TASK ITEM
Each record should be reproduced exactly.

========================================

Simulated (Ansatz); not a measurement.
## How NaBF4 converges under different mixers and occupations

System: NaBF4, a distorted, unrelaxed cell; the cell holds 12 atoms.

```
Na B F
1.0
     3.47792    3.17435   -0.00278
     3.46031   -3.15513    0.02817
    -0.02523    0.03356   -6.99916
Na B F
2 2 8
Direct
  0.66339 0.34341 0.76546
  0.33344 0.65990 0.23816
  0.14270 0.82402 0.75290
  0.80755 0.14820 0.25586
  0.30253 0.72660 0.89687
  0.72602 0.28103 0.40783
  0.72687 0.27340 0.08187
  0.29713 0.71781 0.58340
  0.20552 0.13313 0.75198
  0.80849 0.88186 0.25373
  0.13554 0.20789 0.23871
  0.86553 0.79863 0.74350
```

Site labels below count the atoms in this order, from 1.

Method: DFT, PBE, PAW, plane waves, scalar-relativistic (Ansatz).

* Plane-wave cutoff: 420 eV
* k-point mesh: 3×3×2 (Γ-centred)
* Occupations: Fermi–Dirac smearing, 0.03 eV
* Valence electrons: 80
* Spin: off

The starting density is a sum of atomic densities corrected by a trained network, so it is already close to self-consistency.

========================================

WRITTEN REPLY
Simulated (Ansatz); not a measurement.
## How NaBF4 converges under different mixers and occupations

System: NaBF4, a distorted, unrelaxed cell; the cell holds 12 atoms.

```
Na B F
1.0
     3.47792    3.17435   -0.00278
     3.46031   -3.15513    0.02817
    -0.02523    0.03356   -6.99916
Na B F
2 2 8
Direct
  0.66339 0.34341 0.76546
  0.33344 0.65990 0.23816
  0.14270 0.82402 0.75290
  0.80755 0.14820 0.25586
  0.30253 0.72660 0.89687
  0.72602 0.28103 0.40783
  0.72687 0.27340 0.08187
  0.29713 0.71781 0.58340
  0.20552 0.13313 0.75198
  0.80849 0.88186 0.25373
  0.13554 0.20789 0.23871
  0.86553 0.79863 0.74350
```

Site labels below count the atoms in this order, from 1.

Method: DFT, PBE, PAW, plane waves, scalar-relativistic (Ansatz).

* Plane-wave cutoff: 420 eV
* k-point mesh: 3×3×2 (Γ-centred)
* Occupations: Fermi–Dirac smearing, 0.03 eV
* Valence electrons: 80
* Spin: off

The starting density is a sum of atomic densities corrected by a trained network, so it is already close to self-consistency.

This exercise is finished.